_Requirement:_
Your answer should contain every line of the records, transcribed word for word.

_Provided material:_
________________________________________

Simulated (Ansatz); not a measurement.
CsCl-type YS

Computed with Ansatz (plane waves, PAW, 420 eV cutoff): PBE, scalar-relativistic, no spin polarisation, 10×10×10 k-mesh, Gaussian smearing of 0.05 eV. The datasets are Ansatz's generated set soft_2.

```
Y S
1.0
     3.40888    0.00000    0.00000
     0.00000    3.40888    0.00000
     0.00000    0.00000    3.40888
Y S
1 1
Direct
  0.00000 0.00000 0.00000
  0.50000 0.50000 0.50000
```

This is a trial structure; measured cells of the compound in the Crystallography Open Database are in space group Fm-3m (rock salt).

________________________________________

_Solution:_
Simulated (Ansatz); not a measurement.
CsCl-type YS

Computed with Ansatz (plane waves, PAW, 420 eV cutoff): PBE, scalar-relativistic, no spin polarisation, 10×10×10 k-mesh, Gaussian smearing of 0.05 eV. The datasets are Ansatz's generated set soft_2.

```
Y S
1.0
     3.40888    0.00000    0.00000
     0.00000    3.40888    0.00000
     0.00000    0.00000    3.40888
Y S
1 1
Direct
  0.00000 0.00000 0.00000
  0.50000 0.50000 0.50000
```

This is a trial structure; measured cells of the compound in the Crystallography Open Database are in space group Fm-3m (rock salt).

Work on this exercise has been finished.